:::
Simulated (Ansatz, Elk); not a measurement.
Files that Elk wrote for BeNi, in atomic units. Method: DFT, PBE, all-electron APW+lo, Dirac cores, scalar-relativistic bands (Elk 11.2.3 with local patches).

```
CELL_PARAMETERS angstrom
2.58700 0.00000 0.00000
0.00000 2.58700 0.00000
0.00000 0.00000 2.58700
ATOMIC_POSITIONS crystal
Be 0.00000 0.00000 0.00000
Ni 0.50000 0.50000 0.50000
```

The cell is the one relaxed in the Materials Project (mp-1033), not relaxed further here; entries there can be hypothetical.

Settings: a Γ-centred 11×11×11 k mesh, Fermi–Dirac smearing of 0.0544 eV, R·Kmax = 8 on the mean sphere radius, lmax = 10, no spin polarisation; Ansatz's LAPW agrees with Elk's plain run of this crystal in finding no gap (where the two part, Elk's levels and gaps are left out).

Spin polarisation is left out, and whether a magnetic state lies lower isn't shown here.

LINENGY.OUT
:::

Brief: Copy the entries above exactly. Miss none of them.

Problem solution:
Simulated (Ansatz, Elk); not a measurement.
Files that Elk wrote for BeNi, in atomic units. Method: DFT, PBE, all-electron APW+lo, Dirac cores, scalar-relativistic bands (Elk 11.2.3 with local patches).

```
CELL_PARAMETERS angstrom
2.58700 0.00000 0.00000
0.00000 2.58700 0.00000
0.00000 0.00000 2.58700
ATOMIC_POSITIONS crystal
Be 0.00000 0.00000 0.00000
Ni 0.50000 0.50000 0.50000
```

The cell is the one relaxed in the Materials Project (mp-1033), not relaxed further here; entries there can be hypothetical.

Settings: a Γ-centred 11×11×11 k mesh, Fermi–Dirac smearing of 0.0544 eV, R·Kmax = 8 on the mean sphere radius, lmax = 10, no spin polarisation; Ansatz's LAPW agrees with Elk's plain run of this crystal in finding no gap (where the two part, Elk's levels and gaps are left out).

Spin polarisation is left out, and whether a magnetic state lies lower isn't shown here.

LINENGY.OUT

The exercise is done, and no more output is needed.